◇ ◇ ◇ ◇ ◇ ◇ ◇
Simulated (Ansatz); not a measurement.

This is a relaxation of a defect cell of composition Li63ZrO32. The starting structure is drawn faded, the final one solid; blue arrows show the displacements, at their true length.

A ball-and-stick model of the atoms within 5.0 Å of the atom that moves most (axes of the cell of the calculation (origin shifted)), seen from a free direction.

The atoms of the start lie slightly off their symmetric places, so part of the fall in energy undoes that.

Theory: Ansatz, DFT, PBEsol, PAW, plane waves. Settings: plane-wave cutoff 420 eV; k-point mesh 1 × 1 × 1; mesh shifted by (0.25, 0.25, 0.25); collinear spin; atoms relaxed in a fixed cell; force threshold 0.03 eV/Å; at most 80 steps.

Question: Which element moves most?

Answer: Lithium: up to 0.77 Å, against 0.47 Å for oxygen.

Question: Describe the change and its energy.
◇ ◇ ◇ ◇ ◇ ◇ ◇

● ASSIGNMENT
In the data above, retype exactly and only the lines between the one holding "This is a relaxation" and the one holding "Answer: Lithium: up", inclusive.

● TASK RESPONSE
This is a relaxation of a defect cell of composition Li63ZrO32. The starting structure is drawn faded, the final one solid; blue arrows show the displacements, at their true length.

A ball-and-stick model of the atoms within 5.0 Å of the atom that moves most (axes of the cell of the calculation (origin shifted)), seen from a free direction.

The atoms of the start lie slightly off their symmetric places, so part of the fall in energy undoes that.

Theory: Ansatz, DFT, PBEsol, PAW, plane waves. Settings: plane-wave cutoff 420 eV; k-point mesh 1 × 1 × 1; mesh shifted by (0.25, 0.25, 0.25); collinear spin; atoms relaxed in a fixed cell; force threshold 0.03 eV/Å; at most 80 steps.

Question: Which element moves most?

Answer: Lithium: up to 0.77 Å, against 0.47 Å for oxygen.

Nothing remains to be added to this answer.